******
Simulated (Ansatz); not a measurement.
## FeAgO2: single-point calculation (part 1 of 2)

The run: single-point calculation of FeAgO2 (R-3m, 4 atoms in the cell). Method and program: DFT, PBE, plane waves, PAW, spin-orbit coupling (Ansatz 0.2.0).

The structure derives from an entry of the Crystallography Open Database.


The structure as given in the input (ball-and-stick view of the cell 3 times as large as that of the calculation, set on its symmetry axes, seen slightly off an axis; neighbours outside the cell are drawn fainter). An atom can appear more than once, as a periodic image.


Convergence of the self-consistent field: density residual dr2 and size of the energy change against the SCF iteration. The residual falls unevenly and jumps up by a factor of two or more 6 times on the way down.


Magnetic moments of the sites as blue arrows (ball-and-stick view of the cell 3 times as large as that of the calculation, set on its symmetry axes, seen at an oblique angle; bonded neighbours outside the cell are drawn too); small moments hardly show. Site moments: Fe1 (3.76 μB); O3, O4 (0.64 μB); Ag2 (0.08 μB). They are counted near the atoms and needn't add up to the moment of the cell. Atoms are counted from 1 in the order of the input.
******

### [Brief]
Repeat the material above verbatim.

### [Written response]
Simulated (Ansatz); not a measurement.
## FeAgO2: single-point calculation (part 1 of 2)

The run: single-point calculation of FeAgO2 (R-3m, 4 atoms in the cell). Method and program: DFT, PBE, plane waves, PAW, spin-orbit coupling (Ansatz 0.2.0).

The structure derives from an entry of the Crystallography Open Database.


The structure as given in the input (ball-and-stick view of the cell 3 times as large as that of the calculation, set on its symmetry axes, seen slightly off an axis; neighbours outside the cell are drawn fainter). An atom can appear more than once, as a periodic image.


Convergence of the self-consistent field: density residual dr2 and size of the energy change against the SCF iteration. The residual falls unevenly and jumps up by a factor of two or more 6 times on the way down.


Magnetic moments of the sites as blue arrows (ball-and-stick view of the cell 3 times as large as that of the calculation, set on its symmetry axes, seen at an oblique angle; bonded neighbours outside the cell are drawn too); small moments hardly show. Site moments: Fe1 (3.76 μB); O3, O4 (0.64 μB); Ag2 (0.08 μB). They are counted near the atoms and needn't add up to the moment of the cell. Atoms are counted from 1 in the order of the input.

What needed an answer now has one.